Segment Open
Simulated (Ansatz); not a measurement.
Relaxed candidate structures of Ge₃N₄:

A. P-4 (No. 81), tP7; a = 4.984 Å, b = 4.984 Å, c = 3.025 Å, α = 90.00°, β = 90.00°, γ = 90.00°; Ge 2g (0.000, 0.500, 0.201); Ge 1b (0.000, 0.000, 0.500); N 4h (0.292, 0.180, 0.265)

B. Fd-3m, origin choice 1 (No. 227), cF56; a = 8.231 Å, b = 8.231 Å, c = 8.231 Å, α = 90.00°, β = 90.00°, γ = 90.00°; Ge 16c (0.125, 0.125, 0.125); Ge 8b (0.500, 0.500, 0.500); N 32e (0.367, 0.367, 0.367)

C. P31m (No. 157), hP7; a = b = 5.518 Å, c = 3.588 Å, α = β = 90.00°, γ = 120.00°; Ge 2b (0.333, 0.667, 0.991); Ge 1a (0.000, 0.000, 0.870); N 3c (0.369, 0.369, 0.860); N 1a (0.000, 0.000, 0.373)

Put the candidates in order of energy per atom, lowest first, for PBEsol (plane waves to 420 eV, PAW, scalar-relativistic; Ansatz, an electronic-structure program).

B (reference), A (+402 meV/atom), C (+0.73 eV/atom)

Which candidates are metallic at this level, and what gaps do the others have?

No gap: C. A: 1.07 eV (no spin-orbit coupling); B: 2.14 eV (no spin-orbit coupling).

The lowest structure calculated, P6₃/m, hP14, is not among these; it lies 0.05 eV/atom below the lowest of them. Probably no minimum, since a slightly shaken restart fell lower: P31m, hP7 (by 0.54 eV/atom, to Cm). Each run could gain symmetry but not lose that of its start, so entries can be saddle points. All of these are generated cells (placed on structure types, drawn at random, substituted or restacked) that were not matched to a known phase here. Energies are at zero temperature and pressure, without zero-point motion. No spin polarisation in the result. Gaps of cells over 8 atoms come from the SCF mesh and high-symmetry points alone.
Segment Closed

**Work item**. Give back, exactly as written, the stretch from the line with "B (reference), A" through the line with "No gap: C. A: 1.07", and no other lines from the records above.

**Exercise result**.
B (reference), A (+402 meV/atom), C (+0.73 eV/atom)

Which candidates are metallic at this level, and what gaps do the others have?

No gap: C. A: 1.07 eV (no spin-orbit coupling); B: 2.14 eV (no spin-orbit coupling).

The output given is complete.